• [REQUIREMENT]: Please output, without any change, the lines of the material below from the very first through the one with "# Au2Sn2, ωPBEh: a".

• [SUPPLIED ENTRIES]:
════════

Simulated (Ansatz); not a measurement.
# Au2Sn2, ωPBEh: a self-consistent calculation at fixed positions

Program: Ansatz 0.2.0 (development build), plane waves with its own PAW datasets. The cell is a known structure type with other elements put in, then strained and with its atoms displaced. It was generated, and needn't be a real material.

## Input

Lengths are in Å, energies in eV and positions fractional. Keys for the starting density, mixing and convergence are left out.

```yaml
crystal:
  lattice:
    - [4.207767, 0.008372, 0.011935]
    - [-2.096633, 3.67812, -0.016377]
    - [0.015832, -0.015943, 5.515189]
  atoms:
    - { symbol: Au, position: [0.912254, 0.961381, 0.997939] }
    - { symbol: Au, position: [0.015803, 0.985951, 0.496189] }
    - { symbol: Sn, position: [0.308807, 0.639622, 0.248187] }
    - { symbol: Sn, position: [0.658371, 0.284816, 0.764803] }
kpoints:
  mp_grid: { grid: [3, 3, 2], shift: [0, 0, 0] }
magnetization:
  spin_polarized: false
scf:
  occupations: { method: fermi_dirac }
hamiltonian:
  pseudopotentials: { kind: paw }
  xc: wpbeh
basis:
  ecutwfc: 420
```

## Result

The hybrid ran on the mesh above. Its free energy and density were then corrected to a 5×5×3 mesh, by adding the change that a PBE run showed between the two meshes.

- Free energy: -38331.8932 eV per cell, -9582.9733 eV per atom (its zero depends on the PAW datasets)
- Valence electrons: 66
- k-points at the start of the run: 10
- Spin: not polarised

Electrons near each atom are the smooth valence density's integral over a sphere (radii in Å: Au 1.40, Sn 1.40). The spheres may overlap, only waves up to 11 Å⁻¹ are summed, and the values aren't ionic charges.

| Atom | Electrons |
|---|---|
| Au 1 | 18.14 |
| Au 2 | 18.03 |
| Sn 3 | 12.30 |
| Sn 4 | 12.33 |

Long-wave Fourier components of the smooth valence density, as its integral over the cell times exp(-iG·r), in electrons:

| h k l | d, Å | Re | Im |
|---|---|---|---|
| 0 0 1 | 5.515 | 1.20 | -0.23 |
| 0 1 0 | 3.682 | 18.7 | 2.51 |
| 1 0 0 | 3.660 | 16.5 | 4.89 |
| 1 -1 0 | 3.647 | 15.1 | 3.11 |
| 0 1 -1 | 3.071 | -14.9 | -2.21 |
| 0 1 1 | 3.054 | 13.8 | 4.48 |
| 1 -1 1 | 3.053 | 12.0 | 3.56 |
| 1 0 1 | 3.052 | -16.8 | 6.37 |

════════

• [TASK OUTPUT]:
Simulated (Ansatz); not a measurement.
# Au2Sn2, ωPBEh: a self-consistent calculation at fixed positions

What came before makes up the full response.